%%
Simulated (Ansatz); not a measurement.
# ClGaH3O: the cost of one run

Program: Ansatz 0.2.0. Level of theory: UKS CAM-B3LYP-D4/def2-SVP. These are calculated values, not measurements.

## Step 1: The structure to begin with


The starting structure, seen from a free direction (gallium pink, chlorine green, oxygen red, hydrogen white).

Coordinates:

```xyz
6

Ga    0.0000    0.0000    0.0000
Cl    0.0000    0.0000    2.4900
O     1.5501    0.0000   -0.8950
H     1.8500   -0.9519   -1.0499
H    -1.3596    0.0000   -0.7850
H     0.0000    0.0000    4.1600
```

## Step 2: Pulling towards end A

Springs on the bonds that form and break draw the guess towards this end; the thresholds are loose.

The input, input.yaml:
%%

Could you retype all of the entries exactly, leaving none out?

**YOUR SOLUTION**.
Simulated (Ansatz); not a measurement.
# ClGaH3O: the cost of one run

Program: Ansatz 0.2.0. Level of theory: UKS CAM-B3LYP-D4/def2-SVP. These are calculated values, not measurements.

## Step 1: The structure to begin with


The starting structure, seen from a free direction (gallium pink, chlorine green, oxygen red, hydrogen white).

Coordinates:

```xyz
6

Ga    0.0000    0.0000    0.0000
Cl    0.0000    0.0000    2.4900
O     1.5501    0.0000   -0.8950
H     1.8500   -0.9519   -1.0499
H    -1.3596    0.0000   -0.7850
H     0.0000    0.0000    4.1600
```

## Step 2: Pulling towards end A

Springs on the bonds that form and break draw the guess towards this end; the thresholds are loose.

The input, input.yaml:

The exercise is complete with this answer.